▶ **STORED DATA**:
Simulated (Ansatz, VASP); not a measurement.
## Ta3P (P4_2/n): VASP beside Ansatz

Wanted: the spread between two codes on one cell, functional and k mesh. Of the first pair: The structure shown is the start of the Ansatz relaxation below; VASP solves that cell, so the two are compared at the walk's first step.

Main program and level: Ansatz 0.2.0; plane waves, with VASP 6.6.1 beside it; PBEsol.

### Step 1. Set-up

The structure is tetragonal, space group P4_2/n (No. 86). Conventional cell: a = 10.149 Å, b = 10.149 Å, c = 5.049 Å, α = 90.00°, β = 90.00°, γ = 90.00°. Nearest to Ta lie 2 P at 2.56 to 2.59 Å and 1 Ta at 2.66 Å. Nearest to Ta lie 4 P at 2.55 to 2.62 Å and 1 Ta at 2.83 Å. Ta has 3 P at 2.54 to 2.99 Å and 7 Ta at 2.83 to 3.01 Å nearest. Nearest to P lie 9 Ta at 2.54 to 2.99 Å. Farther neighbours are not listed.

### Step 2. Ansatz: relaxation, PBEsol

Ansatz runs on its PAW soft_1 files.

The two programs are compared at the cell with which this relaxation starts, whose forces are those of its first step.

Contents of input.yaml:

▶ **REQUIRED ACTION**: Write out exactly the lines from the start of the material through the line with "### Step 1. Set-up". No other output is expected.

▶ **WORKED SOLUTION**:
Simulated (Ansatz, VASP); not a measurement.
## Ta3P (P4_2/n): VASP beside Ansatz

Wanted: the spread between two codes on one cell, functional and k mesh. Of the first pair: The structure shown is the start of the Ansatz relaxation below; VASP solves that cell, so the two are compared at the walk's first step.

Main program and level: Ansatz 0.2.0; plane waves, with VASP 6.6.1 beside it; PBEsol.

### Step 1. Set-up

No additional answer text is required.